BEGIN

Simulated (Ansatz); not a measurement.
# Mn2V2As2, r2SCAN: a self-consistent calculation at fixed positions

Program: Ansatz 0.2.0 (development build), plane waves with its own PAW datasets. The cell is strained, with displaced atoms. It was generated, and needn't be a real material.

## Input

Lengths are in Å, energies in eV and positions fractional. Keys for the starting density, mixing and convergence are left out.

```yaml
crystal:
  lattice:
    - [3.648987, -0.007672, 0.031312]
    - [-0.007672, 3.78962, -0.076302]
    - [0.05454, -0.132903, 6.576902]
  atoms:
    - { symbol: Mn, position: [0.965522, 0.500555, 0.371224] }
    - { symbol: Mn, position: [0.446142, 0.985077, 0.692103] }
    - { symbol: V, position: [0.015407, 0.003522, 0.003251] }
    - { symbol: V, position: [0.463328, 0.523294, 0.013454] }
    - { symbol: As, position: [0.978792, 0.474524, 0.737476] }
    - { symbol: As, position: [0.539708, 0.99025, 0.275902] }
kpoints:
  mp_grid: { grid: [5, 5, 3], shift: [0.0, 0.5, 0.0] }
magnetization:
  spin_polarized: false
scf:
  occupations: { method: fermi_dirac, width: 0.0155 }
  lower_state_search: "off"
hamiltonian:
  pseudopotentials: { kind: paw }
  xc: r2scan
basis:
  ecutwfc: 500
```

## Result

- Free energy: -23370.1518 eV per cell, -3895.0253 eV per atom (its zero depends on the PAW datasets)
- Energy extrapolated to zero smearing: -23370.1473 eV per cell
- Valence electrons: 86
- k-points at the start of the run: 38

END

=== ACTIVITY ===
Give only the lines from the one holding "- Free energy: -23370.1518" through the one holding "- Valence electrons: 86", each restated exactly as it appears above.

=== EXERCISE RESPONSE ===
- Free energy: -23370.1518 eV per cell, -3895.0253 eV per atom (its zero depends on the PAW datasets)
- Energy extrapolated to zero smearing: -23370.1473 eV per cell
- Valence electrons: 86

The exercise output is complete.